**Work request**
Only the lines from the top of the data through the line containing "- Spin: not polarised" should be duplicated, exactly as they appear.

[Start of section]

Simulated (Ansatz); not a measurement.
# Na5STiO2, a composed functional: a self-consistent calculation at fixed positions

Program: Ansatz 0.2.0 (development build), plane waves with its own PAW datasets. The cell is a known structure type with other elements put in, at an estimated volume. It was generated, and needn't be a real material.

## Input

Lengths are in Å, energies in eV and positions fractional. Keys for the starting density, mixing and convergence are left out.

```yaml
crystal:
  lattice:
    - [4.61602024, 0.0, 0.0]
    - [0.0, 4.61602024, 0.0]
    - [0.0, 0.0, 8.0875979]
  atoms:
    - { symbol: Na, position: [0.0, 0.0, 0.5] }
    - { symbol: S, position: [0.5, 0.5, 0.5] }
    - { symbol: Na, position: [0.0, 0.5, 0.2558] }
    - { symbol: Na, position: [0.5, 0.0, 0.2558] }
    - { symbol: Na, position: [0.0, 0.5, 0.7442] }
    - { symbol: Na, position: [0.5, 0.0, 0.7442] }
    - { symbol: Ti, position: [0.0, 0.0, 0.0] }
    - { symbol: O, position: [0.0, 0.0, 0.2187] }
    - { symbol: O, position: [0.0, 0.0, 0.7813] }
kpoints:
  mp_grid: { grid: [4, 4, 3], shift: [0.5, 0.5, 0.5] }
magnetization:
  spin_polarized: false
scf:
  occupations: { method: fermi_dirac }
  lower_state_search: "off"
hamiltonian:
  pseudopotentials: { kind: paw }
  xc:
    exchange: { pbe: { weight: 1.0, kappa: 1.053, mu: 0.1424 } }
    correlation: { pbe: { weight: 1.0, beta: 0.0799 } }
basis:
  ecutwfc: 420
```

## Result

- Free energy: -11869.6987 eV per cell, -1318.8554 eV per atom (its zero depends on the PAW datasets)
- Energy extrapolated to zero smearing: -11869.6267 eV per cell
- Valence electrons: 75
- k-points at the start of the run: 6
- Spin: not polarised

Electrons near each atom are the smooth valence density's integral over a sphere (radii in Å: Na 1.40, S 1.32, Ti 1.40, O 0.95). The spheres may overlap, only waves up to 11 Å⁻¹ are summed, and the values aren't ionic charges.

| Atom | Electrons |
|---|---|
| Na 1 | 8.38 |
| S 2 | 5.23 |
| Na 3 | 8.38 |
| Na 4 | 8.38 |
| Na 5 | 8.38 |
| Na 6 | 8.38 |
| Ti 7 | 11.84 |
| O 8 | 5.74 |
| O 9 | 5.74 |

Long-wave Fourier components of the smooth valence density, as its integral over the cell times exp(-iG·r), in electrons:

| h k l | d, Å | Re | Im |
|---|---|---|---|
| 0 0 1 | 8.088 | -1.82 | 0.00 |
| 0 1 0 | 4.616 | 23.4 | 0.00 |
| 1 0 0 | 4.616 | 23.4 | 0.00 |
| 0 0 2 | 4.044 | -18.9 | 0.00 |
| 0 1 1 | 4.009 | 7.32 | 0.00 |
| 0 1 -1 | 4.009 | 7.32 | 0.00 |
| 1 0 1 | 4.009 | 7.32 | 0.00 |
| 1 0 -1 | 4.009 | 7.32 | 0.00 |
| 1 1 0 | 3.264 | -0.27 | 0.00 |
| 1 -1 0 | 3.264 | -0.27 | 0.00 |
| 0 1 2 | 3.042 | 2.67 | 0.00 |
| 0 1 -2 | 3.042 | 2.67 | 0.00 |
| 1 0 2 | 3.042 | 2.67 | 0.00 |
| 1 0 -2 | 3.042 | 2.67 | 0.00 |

[End of section]

**Written response**
Simulated (Ansatz); not a measurement.
# Na5STiO2, a composed functional: a self-consistent calculation at fixed positions

Program: Ansatz 0.2.0 (development build), plane waves with its own PAW datasets. The cell is a known structure type with other elements put in, at an estimated volume. It was generated, and needn't be a real material.

## Input

Lengths are in Å, energies in eV and positions fractional. Keys for the starting density, mixing and convergence are left out.

```yaml
crystal:
  lattice:
    - [4.61602024, 0.0, 0.0]
    - [0.0, 4.61602024, 0.0]
    - [0.0, 0.0, 8.0875979]
  atoms:
    - { symbol: Na, position: [0.0, 0.0, 0.5] }
    - { symbol: S, position: [0.5, 0.5, 0.5] }
    - { symbol: Na, position: [0.0, 0.5, 0.2558] }
    - { symbol: Na, position: [0.5, 0.0, 0.2558] }
    - { symbol: Na, position: [0.0, 0.5, 0.7442] }
    - { symbol: Na, position: [0.5, 0.0, 0.7442] }
    - { symbol: Ti, position: [0.0, 0.0, 0.0] }
    - { symbol: O, position: [0.0, 0.0, 0.2187] }
    - { symbol: O, position: [0.0, 0.0, 0.7813] }
kpoints:
  mp_grid: { grid: [4, 4, 3], shift: [0.5, 0.5, 0.5] }
magnetization:
  spin_polarized: false
scf:
  occupations: { method: fermi_dirac }
  lower_state_search: "off"
hamiltonian:
  pseudopotentials: { kind: paw }
  xc:
    exchange: { pbe: { weight: 1.0, kappa: 1.053, mu: 0.1424 } }
    correlation: { pbe: { weight: 1.0, beta: 0.0799 } }
basis:
  ecutwfc: 420
```

## Result

- Free energy: -11869.6987 eV per cell, -1318.8554 eV per atom (its zero depends on the PAW datasets)
- Energy extrapolated to zero smearing: -11869.6267 eV per cell
- Valence electrons: 75
- k-points at the start of the run: 6
- Spin: not polarised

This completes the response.